— ACTIVITY —
Given the listing below, write out exactly the lines starting with the line that has "So far, moment" and going on through the line that has "Level of this", both kept.

— LISTED RECORDS —
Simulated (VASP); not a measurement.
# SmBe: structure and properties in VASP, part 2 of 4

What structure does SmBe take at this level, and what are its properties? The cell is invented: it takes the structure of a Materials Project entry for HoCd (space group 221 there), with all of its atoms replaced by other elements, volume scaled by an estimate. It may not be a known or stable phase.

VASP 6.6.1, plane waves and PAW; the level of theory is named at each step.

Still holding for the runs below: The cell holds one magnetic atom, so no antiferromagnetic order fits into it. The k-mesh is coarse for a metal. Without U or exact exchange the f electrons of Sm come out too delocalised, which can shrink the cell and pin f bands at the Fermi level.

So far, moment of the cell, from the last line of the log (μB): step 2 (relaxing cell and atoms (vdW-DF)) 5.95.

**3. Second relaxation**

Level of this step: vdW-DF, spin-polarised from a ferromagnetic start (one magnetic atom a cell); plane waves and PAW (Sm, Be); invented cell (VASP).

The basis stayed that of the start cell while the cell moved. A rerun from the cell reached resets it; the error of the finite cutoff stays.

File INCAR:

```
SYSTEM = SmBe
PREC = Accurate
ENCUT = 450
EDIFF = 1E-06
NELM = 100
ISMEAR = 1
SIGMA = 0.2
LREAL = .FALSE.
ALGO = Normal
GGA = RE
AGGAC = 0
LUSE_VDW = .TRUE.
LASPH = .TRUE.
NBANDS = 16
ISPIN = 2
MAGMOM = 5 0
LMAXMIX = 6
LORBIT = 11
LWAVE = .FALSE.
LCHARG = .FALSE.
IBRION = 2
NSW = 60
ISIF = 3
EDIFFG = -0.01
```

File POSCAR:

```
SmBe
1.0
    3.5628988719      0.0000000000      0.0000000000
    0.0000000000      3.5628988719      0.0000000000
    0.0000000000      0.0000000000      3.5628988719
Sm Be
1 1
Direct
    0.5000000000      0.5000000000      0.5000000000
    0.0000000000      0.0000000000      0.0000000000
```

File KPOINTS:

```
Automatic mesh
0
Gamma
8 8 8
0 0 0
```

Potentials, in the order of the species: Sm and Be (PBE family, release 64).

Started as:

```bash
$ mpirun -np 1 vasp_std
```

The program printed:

— WORKED SOLUTION —
So far, moment of the cell, from the last line of the log (μB): step 2 (relaxing cell and atoms (vdW-DF)) 5.95.

**3. Second relaxation**

Level of this step: vdW-DF, spin-polarised from a ferromagnetic start (one magnetic atom a cell); plane waves and PAW (Sm, Be); invented cell (VASP).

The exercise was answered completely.